**Provided data**
___
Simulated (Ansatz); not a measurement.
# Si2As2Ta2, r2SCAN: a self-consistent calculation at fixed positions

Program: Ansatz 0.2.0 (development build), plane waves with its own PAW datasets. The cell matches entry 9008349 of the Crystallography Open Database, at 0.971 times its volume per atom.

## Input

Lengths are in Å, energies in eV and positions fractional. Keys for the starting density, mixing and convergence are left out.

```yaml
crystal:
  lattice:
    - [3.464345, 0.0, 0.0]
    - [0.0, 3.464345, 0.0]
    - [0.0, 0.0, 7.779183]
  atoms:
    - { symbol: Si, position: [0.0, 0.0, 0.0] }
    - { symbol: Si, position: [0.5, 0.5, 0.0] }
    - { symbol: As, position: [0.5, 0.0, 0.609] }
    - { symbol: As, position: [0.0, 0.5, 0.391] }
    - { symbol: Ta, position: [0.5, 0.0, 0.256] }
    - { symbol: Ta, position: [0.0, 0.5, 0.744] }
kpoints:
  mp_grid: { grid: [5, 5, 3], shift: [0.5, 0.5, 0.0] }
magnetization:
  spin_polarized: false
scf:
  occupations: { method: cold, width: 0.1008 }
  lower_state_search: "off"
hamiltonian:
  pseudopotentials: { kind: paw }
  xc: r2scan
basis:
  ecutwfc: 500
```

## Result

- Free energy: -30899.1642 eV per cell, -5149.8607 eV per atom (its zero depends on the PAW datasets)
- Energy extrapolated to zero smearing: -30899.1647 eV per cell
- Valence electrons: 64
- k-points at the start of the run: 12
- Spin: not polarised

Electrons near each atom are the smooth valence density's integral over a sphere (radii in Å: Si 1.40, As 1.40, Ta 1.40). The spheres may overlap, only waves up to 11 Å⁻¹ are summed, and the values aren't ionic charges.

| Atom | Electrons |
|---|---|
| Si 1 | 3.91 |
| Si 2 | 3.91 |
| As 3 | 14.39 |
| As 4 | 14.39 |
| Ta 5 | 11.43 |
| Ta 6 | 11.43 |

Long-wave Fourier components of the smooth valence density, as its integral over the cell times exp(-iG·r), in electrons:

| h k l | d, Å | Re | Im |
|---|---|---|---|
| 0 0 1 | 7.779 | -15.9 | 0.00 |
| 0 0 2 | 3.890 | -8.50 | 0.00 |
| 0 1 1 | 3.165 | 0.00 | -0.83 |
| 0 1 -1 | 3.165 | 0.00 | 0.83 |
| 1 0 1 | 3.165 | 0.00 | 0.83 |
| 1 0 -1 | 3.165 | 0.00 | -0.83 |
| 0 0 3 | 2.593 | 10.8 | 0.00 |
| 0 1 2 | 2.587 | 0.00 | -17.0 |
___

**Work instruction**
In the data above, start at the line that has "3 | 14.39 |", stop after the line that has "10.8 | 0.00 |", and print every line in between exactly as it stands.

**Exercise answer**
| As 3 | 14.39 |
| As 4 | 14.39 |
| Ta 5 | 11.43 |
| Ta 6 | 11.43 |

Long-wave Fourier components of the smooth valence density, as its integral over the cell times exp(-iG·r), in electrons:

| h k l | d, Å | Re | Im |
|---|---|---|---|
| 0 0 1 | 7.779 | -15.9 | 0.00 |
| 0 0 2 | 3.890 | -8.50 | 0.00 |
| 0 1 1 | 3.165 | 0.00 | -0.83 |
| 0 1 -1 | 3.165 | 0.00 | 0.83 |
| 1 0 1 | 3.165 | 0.00 | 0.83 |
| 1 0 -1 | 3.165 | 0.00 | -0.83 |
| 0 0 3 | 2.593 | 10.8 | 0.00 |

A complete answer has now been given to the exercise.